- [Extracted entries]:
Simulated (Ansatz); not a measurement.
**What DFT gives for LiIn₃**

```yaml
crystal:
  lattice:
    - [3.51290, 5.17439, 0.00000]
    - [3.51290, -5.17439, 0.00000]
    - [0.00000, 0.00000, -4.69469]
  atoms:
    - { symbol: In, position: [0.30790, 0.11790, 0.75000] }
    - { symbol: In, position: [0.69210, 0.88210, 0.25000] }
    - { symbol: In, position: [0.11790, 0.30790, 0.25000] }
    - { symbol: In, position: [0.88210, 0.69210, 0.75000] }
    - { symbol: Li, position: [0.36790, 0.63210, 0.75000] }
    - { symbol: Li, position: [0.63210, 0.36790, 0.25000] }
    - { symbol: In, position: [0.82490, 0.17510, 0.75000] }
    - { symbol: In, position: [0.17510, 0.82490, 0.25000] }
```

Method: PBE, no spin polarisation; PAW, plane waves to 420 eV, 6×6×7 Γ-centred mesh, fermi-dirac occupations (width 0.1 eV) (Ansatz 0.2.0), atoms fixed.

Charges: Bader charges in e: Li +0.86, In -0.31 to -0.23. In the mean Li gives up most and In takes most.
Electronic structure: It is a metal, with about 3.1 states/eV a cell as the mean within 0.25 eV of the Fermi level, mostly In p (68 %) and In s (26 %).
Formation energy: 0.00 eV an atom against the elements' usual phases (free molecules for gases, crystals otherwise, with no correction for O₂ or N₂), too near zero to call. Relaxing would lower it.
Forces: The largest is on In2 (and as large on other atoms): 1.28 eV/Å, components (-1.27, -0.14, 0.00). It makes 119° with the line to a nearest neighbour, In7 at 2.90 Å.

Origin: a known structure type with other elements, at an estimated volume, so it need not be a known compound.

- [Assignment]: What you return must be an exact retyping of the lines above starting at the line with "Method: PBE, no" and ending at the line with "Charges: Bader charges", and nothing besides.

- [Answer space]:
Method: PBE, no spin polarisation; PAW, plane waves to 420 eV, 6×6×7 Γ-centred mesh, fermi-dirac occupations (width 0.1 eV) (Ansatz 0.2.0), atoms fixed.

Charges: Bader charges in e: Li +0.86, In -0.31 to -0.23. In the mean Li gives up most and In takes most.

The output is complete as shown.